> **Source information**:
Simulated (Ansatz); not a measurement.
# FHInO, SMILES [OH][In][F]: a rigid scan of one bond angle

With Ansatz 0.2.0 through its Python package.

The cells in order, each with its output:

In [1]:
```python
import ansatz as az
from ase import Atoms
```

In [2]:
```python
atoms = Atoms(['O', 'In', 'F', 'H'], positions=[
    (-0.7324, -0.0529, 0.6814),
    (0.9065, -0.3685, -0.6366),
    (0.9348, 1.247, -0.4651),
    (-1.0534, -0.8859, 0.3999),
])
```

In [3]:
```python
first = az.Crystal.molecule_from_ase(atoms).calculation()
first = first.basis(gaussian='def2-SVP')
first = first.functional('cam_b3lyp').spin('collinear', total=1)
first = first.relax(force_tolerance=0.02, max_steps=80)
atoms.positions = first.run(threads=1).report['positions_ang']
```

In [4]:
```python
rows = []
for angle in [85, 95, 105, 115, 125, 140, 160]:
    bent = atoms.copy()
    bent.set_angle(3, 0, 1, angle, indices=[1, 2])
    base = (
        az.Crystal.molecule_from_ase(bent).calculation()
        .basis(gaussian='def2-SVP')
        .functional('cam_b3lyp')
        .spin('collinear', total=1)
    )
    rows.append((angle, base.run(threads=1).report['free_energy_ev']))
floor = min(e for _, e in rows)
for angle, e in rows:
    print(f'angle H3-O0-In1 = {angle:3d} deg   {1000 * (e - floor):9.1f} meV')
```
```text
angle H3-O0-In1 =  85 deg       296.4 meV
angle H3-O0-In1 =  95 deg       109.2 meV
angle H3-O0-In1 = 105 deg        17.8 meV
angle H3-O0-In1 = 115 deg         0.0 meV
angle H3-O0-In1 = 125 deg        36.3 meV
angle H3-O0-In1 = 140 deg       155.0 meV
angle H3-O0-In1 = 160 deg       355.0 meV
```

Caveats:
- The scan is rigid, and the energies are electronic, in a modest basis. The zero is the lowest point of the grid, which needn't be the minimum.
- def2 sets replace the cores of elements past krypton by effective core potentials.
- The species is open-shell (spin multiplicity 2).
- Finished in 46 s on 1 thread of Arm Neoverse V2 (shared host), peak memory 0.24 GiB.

> **Action item**:
All lines in the data above from the one with "- The scan is" through the one with "- The species" must be repeated exactly, and no others.

> **Exercise result**:
- The scan is rigid, and the energies are electronic, in a modest basis. The zero is the lowest point of the grid, which needn't be the minimum.
- def2 sets replace the cores of elements past krypton by effective core potentials.
- The species is open-shell (spin multiplicity 2).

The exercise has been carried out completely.